### ACTION ITEM
Give every line of the records exactly, please, from the first up to and including the one containing "Answer: Zero (bands".

### DATASET RECORDS
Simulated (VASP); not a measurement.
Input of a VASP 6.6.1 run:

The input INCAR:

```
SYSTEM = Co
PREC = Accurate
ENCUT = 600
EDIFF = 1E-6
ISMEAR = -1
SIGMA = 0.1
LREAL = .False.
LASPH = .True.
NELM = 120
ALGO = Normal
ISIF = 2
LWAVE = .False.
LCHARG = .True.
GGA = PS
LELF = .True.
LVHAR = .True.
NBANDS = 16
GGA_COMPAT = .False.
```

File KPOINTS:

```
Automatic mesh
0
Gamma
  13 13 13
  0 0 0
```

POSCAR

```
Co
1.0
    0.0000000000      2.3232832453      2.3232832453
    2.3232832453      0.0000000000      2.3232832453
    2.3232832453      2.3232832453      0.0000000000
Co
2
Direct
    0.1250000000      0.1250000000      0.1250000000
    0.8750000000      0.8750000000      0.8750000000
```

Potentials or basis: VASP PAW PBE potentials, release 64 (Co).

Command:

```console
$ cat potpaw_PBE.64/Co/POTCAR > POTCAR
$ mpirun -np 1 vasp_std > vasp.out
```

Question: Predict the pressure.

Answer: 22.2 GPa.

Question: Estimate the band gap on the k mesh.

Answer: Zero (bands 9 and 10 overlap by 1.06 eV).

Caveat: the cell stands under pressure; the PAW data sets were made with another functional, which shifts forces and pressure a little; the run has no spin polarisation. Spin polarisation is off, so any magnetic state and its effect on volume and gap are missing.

### EXERCISE OUTPUT
Simulated (VASP); not a measurement.
Input of a VASP 6.6.1 run:

The input INCAR:

```
SYSTEM = Co
PREC = Accurate
ENCUT = 600
EDIFF = 1E-6
ISMEAR = -1
SIGMA = 0.1
LREAL = .False.
LASPH = .True.
NELM = 120
ALGO = Normal
ISIF = 2
LWAVE = .False.
LCHARG = .True.
GGA = PS
LELF = .True.
LVHAR = .True.
NBANDS = 16
GGA_COMPAT = .False.
```

File KPOINTS:

```
Automatic mesh
0
Gamma
  13 13 13
  0 0 0
```

POSCAR

```
Co
1.0
    0.0000000000      2.3232832453      2.3232832453
    2.3232832453      0.0000000000      2.3232832453
    2.3232832453      2.3232832453      0.0000000000
Co
2
Direct
    0.1250000000      0.1250000000      0.1250000000
    0.8750000000      0.8750000000      0.8750000000
```

Potentials or basis: VASP PAW PBE potentials, release 64 (Co).

Command:

```console
$ cat potpaw_PBE.64/Co/POTCAR > POTCAR
$ mpirun -np 1 vasp_std > vasp.out
```

Question: Predict the pressure.

Answer: 22.2 GPa.

Question: Estimate the band gap on the k mesh.

Answer: Zero (bands 9 and 10 overlap by 1.06 eV).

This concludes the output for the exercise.